-- EXCERPTED RECORDS --
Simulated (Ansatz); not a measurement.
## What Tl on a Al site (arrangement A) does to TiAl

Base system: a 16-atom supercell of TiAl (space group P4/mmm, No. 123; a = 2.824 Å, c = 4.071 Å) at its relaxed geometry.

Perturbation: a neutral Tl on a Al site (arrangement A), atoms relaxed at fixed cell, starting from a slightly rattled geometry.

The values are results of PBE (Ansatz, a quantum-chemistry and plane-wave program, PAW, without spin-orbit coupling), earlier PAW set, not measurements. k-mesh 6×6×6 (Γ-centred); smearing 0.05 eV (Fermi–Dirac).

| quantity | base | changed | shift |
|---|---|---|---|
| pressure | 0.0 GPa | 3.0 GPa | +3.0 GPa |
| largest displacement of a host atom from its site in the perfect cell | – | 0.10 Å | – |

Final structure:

-- TASK ITEM --
The answer must be a verbatim transcription of all the entries.

-- EXERCISE OUTPUT --
Simulated (Ansatz); not a measurement.
## What Tl on a Al site (arrangement A) does to TiAl

Base system: a 16-atom supercell of TiAl (space group P4/mmm, No. 123; a = 2.824 Å, c = 4.071 Å) at its relaxed geometry.

Perturbation: a neutral Tl on a Al site (arrangement A), atoms relaxed at fixed cell, starting from a slightly rattled geometry.

The values are results of PBE (Ansatz, a quantum-chemistry and plane-wave program, PAW, without spin-orbit coupling), earlier PAW set, not measurements. k-mesh 6×6×6 (Γ-centred); smearing 0.05 eV (Fermi–Dirac).

| quantity | base | changed | shift |
|---|---|---|---|
| pressure | 0.0 GPa | 3.0 GPa | +3.0 GPa |
| largest displacement of a host atom from its site in the perfect cell | – | 0.10 Å | – |

Final structure:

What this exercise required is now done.